>>>
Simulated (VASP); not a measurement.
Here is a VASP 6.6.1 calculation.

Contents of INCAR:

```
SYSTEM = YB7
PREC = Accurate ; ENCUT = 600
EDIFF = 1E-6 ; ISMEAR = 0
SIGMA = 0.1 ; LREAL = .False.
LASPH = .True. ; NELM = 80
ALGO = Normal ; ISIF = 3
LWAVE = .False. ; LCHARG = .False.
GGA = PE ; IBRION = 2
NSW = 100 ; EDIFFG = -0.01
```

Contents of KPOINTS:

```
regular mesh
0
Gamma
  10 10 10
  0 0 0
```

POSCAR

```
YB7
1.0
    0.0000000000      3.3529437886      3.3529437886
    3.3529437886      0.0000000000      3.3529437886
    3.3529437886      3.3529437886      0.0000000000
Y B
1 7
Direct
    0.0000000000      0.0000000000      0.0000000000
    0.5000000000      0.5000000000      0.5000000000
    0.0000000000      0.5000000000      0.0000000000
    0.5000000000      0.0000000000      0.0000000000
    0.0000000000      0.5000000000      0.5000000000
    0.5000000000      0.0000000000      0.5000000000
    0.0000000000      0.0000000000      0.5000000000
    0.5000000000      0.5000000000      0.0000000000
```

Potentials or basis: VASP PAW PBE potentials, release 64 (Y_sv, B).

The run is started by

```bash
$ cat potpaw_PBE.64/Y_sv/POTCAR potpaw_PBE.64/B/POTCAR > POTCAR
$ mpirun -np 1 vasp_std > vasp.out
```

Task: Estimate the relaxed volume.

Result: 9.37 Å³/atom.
<<<

[Work instruction] The reply should hold only the lines from the beginning of the listing above through the line with "Task: Estimate the relaxed volume.", each one written exactly as it appears.

[Answer section]
Simulated (VASP); not a measurement.
Here is a VASP 6.6.1 calculation.

Contents of INCAR:

```
SYSTEM = YB7
PREC = Accurate ; ENCUT = 600
EDIFF = 1E-6 ; ISMEAR = 0
SIGMA = 0.1 ; LREAL = .False.
LASPH = .True. ; NELM = 80
ALGO = Normal ; ISIF = 3
LWAVE = .False. ; LCHARG = .False.
GGA = PE ; IBRION = 2
NSW = 100 ; EDIFFG = -0.01
```

Contents of KPOINTS:

```
regular mesh
0
Gamma
  10 10 10
  0 0 0
```

POSCAR

```
YB7
1.0
    0.0000000000      3.3529437886      3.3529437886
    3.3529437886      0.0000000000      3.3529437886
    3.3529437886      3.3529437886      0.0000000000
Y B
1 7
Direct
    0.0000000000      0.0000000000      0.0000000000
    0.5000000000      0.5000000000      0.5000000000
    0.0000000000      0.5000000000      0.0000000000
    0.5000000000      0.0000000000      0.0000000000
    0.0000000000      0.5000000000      0.5000000000
    0.5000000000      0.0000000000      0.5000000000
    0.0000000000      0.0000000000      0.5000000000
    0.5000000000      0.5000000000      0.0000000000
```

Potentials or basis: VASP PAW PBE potentials, release 64 (Y_sv, B).

The run is started by

```bash
$ cat potpaw_PBE.64/Y_sv/POTCAR potpaw_PBE.64/B/POTCAR > POTCAR
$ mpirun -np 1 vasp_std > vasp.out
```

Task: Estimate the relaxed volume.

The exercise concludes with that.